Segment Start: SUPPLIED ENTRIES

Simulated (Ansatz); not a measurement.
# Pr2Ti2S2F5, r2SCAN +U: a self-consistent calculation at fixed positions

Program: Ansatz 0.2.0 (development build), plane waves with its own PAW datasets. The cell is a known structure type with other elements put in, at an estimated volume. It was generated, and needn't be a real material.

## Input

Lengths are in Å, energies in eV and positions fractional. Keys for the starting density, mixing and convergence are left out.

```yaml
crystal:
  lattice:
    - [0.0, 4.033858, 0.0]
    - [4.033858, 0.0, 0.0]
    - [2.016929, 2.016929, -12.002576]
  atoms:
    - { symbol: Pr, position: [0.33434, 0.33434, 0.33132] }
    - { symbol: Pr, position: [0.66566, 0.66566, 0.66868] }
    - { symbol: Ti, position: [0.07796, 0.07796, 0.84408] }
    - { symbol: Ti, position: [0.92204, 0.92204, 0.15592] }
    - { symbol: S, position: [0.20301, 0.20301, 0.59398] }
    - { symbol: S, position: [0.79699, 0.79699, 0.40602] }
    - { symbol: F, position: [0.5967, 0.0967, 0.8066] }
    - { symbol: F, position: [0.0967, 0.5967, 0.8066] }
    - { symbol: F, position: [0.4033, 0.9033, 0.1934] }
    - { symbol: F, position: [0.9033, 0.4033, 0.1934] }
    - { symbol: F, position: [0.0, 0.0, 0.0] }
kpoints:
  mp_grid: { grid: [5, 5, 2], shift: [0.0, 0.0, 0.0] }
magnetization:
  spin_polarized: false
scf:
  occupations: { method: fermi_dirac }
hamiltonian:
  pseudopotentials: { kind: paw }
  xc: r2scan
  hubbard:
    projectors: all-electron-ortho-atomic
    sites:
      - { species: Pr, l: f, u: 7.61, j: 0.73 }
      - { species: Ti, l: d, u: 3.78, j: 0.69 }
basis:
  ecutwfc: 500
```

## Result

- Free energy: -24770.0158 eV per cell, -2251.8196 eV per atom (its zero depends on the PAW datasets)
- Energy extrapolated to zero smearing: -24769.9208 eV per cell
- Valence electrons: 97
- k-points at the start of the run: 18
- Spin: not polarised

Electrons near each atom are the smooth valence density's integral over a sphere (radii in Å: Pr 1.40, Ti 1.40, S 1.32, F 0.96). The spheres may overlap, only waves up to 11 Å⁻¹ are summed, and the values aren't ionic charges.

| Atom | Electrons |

Segment End: SUPPLIED ENTRIES

ACTION ITEM: Everything from the first line of the records through the line holding "# Pr2Ti2S2F5, r2SCAN" is to be transcribed exactly; leave out all other lines.

RESPONSE:
Simulated (Ansatz); not a measurement.
# Pr2Ti2S2F5, r2SCAN +U: a self-consistent calculation at fixed positions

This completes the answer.